• **Input data**
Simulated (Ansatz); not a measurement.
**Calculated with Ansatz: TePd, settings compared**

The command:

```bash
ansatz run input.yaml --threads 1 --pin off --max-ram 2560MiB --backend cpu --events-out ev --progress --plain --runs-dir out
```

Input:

• **Required action**
Without altering a single word, set down all the entries again.

• **Expected answer**
Simulated (Ansatz); not a measurement.
**Calculated with Ansatz: TePd, settings compared**

The command:

```bash
ansatz run input.yaml --threads 1 --pin off --max-ram 2560MiB --backend cpu --events-out ev --progress --plain --runs-dir out
```

Input:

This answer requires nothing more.